·····

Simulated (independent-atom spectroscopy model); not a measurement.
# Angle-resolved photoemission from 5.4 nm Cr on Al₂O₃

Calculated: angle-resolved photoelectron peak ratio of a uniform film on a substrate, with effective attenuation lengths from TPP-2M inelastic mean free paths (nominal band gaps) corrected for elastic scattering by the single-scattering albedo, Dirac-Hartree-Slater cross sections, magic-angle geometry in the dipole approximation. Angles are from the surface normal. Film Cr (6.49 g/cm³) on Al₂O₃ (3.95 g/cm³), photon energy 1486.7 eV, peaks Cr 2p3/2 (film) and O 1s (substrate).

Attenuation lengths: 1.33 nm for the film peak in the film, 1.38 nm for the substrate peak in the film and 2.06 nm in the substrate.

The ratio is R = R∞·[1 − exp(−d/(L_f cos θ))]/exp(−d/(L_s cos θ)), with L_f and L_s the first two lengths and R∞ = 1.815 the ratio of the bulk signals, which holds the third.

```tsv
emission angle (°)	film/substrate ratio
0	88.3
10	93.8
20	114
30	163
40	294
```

·····

# Task item:
Each line from the start of the listing through the line with "# Angle-resolved photoemission" is to be restated verbatim, both ends included.

# Exercise answer:
Simulated (independent-atom spectroscopy model); not a measurement.
# Angle-resolved photoemission from 5.4 nm Cr on Al₂O₃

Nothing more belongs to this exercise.